* _Exercise_: Take the listing below and output it again exactly.

* _Dataset records_:
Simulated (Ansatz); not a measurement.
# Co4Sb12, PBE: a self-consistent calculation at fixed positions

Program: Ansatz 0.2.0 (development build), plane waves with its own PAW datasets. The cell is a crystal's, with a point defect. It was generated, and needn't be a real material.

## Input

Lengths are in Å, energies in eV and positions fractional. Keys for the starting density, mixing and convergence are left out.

* _Response box_:
Simulated (Ansatz); not a measurement.
# Co4Sb12, PBE: a self-consistent calculation at fixed positions

Program: Ansatz 0.2.0 (development build), plane waves with its own PAW datasets. The cell is a crystal's, with a point defect. It was generated, and needn't be a real material.

## Input

Lengths are in Å, energies in eV and positions fractional. Keys for the starting density, mixing and convergence are left out.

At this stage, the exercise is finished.